[Required action] Every record below is to be restated word for word.

[Data extract]
※

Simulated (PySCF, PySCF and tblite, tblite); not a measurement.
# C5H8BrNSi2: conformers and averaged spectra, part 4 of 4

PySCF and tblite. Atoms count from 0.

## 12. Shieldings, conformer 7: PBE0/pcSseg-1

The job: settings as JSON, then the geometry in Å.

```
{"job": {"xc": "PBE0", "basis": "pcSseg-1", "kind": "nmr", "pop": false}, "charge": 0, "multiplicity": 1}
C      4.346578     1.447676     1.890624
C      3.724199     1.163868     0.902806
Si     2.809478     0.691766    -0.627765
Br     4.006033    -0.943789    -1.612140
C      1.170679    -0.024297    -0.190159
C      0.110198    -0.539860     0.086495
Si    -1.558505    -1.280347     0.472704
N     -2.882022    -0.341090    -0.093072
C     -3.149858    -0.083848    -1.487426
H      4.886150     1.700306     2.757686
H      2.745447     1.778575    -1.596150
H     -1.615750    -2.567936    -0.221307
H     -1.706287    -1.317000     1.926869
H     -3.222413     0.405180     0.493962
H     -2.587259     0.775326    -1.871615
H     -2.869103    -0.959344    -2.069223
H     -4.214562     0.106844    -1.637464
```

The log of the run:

※

[Exercise output]
Simulated (PySCF, PySCF and tblite, tblite); not a measurement.
# C5H8BrNSi2: conformers and averaged spectra, part 4 of 4

PySCF and tblite. Atoms count from 0.

## 12. Shieldings, conformer 7: PBE0/pcSseg-1

The job: settings as JSON, then the geometry in Å.

```
{"job": {"xc": "PBE0", "basis": "pcSseg-1", "kind": "nmr", "pop": false}, "charge": 0, "multiplicity": 1}
C      4.346578     1.447676     1.890624
C      3.724199     1.163868     0.902806
Si     2.809478     0.691766    -0.627765
Br     4.006033    -0.943789    -1.612140
C      1.170679    -0.024297    -0.190159
C      0.110198    -0.539860     0.086495
Si    -1.558505    -1.280347     0.472704
N     -2.882022    -0.341090    -0.093072
C     -3.149858    -0.083848    -1.487426
H      4.886150     1.700306     2.757686
H      2.745447     1.778575    -1.596150
H     -1.615750    -2.567936    -0.221307
H     -1.706287    -1.317000     1.926869
H     -3.222413     0.405180     0.493962
H     -2.587259     0.775326    -1.871615
H     -2.869103    -0.959344    -2.069223
H     -4.214562     0.106844    -1.637464
```

The log of the run:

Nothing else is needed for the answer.